WORK INSTRUCTION
Working from the listing below, set down every line exactly.

——————

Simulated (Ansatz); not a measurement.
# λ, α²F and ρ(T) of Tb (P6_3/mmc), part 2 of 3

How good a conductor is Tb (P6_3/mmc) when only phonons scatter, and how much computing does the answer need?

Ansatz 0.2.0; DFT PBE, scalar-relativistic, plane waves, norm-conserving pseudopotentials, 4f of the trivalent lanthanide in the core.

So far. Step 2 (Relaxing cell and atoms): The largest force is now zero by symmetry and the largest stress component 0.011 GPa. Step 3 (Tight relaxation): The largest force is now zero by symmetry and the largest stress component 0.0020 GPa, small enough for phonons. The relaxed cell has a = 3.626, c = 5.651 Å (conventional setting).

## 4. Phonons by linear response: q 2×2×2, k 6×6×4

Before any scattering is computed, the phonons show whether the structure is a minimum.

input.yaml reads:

——————

EXERCISE SOLUTION
Simulated (Ansatz); not a measurement.
# λ, α²F and ρ(T) of Tb (P6_3/mmc), part 2 of 3

How good a conductor is Tb (P6_3/mmc) when only phonons scatter, and how much computing does the answer need?

Ansatz 0.2.0; DFT PBE, scalar-relativistic, plane waves, norm-conserving pseudopotentials, 4f of the trivalent lanthanide in the core.

So far. Step 2 (Relaxing cell and atoms): The largest force is now zero by symmetry and the largest stress component 0.011 GPa. Step 3 (Tight relaxation): The largest force is now zero by symmetry and the largest stress component 0.0020 GPa, small enough for phonons. The relaxed cell has a = 3.626, c = 5.651 Å (conventional setting).

## 4. Phonons by linear response: q 2×2×2, k 6×6×4

Before any scattering is computed, the phonons show whether the structure is a minimum.

input.yaml reads:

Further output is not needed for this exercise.